> **REQUIRED ACTION**
Transcribe, verbatim, every line from the start of the entries through the line that contains "Program: Ansatz 0.2.0."; include both boundary lines and omit all others.

= = = = =
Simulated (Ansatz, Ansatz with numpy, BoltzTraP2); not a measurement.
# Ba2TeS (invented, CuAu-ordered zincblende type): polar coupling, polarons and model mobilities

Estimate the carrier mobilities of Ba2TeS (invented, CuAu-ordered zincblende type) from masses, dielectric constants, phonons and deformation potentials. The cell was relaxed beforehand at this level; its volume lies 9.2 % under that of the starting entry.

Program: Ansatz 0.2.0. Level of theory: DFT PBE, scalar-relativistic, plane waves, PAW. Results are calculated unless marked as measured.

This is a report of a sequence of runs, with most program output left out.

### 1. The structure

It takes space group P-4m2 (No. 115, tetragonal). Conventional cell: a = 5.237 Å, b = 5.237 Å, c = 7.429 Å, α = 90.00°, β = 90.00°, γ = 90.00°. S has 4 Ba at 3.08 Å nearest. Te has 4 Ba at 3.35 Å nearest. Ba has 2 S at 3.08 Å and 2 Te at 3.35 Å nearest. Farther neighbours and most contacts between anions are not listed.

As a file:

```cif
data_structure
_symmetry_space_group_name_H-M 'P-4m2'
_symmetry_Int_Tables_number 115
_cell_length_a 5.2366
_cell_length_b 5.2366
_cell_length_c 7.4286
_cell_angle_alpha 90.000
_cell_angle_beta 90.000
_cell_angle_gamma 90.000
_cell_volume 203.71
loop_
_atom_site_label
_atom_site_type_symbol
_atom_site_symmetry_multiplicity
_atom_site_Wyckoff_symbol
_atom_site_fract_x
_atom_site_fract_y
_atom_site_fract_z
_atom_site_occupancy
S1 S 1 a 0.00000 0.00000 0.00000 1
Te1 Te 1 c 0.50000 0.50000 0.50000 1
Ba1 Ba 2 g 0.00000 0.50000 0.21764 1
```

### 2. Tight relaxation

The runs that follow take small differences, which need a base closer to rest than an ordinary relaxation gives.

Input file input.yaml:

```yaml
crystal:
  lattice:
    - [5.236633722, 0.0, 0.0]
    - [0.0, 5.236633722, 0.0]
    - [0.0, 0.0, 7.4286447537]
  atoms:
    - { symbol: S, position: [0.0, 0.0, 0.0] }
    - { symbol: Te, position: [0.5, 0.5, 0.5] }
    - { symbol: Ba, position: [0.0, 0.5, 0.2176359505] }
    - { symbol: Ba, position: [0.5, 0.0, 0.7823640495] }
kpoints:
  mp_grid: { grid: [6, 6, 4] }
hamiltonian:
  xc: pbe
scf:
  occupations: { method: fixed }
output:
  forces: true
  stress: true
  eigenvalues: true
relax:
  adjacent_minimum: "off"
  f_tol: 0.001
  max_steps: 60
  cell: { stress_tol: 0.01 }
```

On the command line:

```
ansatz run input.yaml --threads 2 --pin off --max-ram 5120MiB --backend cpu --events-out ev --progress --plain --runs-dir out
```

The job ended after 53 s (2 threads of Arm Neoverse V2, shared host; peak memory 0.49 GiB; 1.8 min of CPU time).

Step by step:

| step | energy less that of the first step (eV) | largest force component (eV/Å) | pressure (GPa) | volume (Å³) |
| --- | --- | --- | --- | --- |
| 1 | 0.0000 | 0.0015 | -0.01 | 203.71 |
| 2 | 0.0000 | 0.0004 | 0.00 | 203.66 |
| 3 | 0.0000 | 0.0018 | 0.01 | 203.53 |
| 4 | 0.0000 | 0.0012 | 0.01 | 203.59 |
= = = = =

> **RESPONSE AREA**
Simulated (Ansatz, Ansatz with numpy, BoltzTraP2); not a measurement.
# Ba2TeS (invented, CuAu-ordered zincblende type): polar coupling, polarons and model mobilities

Estimate the carrier mobilities of Ba2TeS (invented, CuAu-ordered zincblende type) from masses, dielectric constants, phonons and deformation potentials. The cell was relaxed beforehand at this level; its volume lies 9.2 % under that of the starting entry.

Program: Ansatz 0.2.0. Level of theory: DFT PBE, scalar-relativistic, plane waves, PAW. Results are calculated unless marked as measured.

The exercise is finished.